Requirement:
The records below are to be quoted in full; please keep every word exact.

--- Data section Enclosed Below ---

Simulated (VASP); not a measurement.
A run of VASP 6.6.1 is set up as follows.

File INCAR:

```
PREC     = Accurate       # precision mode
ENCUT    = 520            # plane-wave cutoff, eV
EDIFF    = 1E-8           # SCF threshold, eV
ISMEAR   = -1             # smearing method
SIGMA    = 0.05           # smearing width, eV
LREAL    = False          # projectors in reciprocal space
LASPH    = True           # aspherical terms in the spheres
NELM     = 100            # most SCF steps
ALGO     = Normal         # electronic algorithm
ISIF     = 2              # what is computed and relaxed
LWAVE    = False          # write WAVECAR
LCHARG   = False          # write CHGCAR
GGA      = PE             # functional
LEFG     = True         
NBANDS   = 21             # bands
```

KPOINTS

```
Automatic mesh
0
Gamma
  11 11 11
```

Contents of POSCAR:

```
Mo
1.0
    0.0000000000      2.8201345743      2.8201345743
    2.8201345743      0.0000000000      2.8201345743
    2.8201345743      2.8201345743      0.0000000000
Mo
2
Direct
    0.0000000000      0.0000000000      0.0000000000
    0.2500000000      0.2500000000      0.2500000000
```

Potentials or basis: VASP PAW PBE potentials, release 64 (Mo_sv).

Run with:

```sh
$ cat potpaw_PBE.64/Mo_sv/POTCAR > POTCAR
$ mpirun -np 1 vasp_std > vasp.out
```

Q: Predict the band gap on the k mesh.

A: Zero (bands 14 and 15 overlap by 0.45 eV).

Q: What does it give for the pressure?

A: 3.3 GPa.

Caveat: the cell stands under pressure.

--- End of Enclosed Data section ---

Written answer:
Simulated (VASP); not a measurement.
A run of VASP 6.6.1 is set up as follows.

File INCAR:

```
PREC     = Accurate       # precision mode
ENCUT    = 520            # plane-wave cutoff, eV
EDIFF    = 1E-8           # SCF threshold, eV
ISMEAR   = -1             # smearing method
SIGMA    = 0.05           # smearing width, eV
LREAL    = False          # projectors in reciprocal space
LASPH    = True           # aspherical terms in the spheres
NELM     = 100            # most SCF steps
ALGO     = Normal         # electronic algorithm
ISIF     = 2              # what is computed and relaxed
LWAVE    = False          # write WAVECAR
LCHARG   = False          # write CHGCAR
GGA      = PE             # functional
LEFG     = True         
NBANDS   = 21             # bands
```

KPOINTS

```
Automatic mesh
0
Gamma
  11 11 11
```

Contents of POSCAR:

```
Mo
1.0
    0.0000000000      2.8201345743      2.8201345743
    2.8201345743      0.0000000000      2.8201345743
    2.8201345743      2.8201345743      0.0000000000
Mo
2
Direct
    0.0000000000      0.0000000000      0.0000000000
    0.2500000000      0.2500000000      0.2500000000
```

Potentials or basis: VASP PAW PBE potentials, release 64 (Mo_sv).

Run with:

```sh
$ cat potpaw_PBE.64/Mo_sv/POTCAR > POTCAR
$ mpirun -np 1 vasp_std > vasp.out
```

Q: Predict the band gap on the k mesh.

A: Zero (bands 14 and 15 overlap by 0.45 eV).

Q: What does it give for the pressure?

A: 3.3 GPa.

Caveat: the cell stands under pressure.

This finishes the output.